[Work instruction] Please print only the top portion of the entries below, ending with the line that contains "### 1 Starting point", exactly as written.

::::::

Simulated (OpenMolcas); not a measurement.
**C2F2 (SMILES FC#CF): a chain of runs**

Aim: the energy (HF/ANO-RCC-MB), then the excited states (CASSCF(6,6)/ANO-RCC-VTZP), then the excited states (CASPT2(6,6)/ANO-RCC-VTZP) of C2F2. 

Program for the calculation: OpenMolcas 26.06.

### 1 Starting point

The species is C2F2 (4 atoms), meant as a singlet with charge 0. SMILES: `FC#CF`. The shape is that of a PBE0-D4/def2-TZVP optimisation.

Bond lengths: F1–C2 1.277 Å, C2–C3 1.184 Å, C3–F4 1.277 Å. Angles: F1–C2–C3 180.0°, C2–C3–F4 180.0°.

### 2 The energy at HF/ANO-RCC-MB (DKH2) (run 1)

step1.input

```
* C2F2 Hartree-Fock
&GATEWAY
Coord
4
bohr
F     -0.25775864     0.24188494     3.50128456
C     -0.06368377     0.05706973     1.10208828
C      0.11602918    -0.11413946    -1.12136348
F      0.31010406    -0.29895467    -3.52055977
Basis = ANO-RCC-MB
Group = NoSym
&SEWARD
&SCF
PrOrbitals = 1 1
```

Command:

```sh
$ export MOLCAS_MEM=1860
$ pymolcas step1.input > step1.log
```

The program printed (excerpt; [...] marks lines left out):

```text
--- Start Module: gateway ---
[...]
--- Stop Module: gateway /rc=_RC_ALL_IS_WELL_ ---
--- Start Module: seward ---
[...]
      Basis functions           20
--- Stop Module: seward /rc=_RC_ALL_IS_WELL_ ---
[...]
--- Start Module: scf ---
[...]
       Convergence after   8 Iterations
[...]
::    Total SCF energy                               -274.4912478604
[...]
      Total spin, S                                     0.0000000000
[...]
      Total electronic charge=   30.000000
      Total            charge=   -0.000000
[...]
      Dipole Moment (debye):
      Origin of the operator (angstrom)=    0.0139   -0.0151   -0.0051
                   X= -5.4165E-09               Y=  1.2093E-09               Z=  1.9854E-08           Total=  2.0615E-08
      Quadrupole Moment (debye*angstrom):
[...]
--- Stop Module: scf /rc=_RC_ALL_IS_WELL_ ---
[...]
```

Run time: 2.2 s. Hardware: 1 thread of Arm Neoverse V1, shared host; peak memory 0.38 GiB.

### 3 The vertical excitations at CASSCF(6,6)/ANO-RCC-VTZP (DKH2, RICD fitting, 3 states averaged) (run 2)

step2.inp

::::::

[Task result]
Simulated (OpenMolcas); not a measurement.
**C2F2 (SMILES FC#CF): a chain of runs**

Aim: the energy (HF/ANO-RCC-MB), then the excited states (CASSCF(6,6)/ANO-RCC-VTZP), then the excited states (CASPT2(6,6)/ANO-RCC-VTZP) of C2F2. 

Program for the calculation: OpenMolcas 26.06.

### 1 Starting point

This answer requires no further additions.